• • • •

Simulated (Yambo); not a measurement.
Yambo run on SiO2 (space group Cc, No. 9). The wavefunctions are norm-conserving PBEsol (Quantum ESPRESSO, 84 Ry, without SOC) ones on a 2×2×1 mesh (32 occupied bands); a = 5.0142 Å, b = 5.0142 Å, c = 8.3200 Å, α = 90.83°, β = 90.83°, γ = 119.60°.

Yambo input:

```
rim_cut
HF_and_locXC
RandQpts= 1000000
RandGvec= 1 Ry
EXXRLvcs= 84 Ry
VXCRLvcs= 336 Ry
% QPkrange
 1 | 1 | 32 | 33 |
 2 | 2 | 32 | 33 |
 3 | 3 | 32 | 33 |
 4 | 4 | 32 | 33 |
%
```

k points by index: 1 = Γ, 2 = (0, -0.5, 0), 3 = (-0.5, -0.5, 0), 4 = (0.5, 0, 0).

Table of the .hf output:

• • • •

### Task item:
What you write must match the records above line for line.

### Problem solution:
Simulated (Yambo); not a measurement.
Yambo run on SiO2 (space group Cc, No. 9). The wavefunctions are norm-conserving PBEsol (Quantum ESPRESSO, 84 Ry, without SOC) ones on a 2×2×1 mesh (32 occupied bands); a = 5.0142 Å, b = 5.0142 Å, c = 8.3200 Å, α = 90.83°, β = 90.83°, γ = 119.60°.

Yambo input:

```
rim_cut
HF_and_locXC
RandQpts= 1000000
RandGvec= 1 Ry
EXXRLvcs= 84 Ry
VXCRLvcs= 336 Ry
% QPkrange
 1 | 1 | 32 | 33 |
 2 | 2 | 32 | 33 |
 3 | 3 | 32 | 33 |
 4 | 4 | 32 | 33 |
%
```

k points by index: 1 = Γ, 2 = (0, -0.5, 0), 3 = (-0.5, -0.5, 0), 4 = (0.5, 0, 0).

Table of the .hf output:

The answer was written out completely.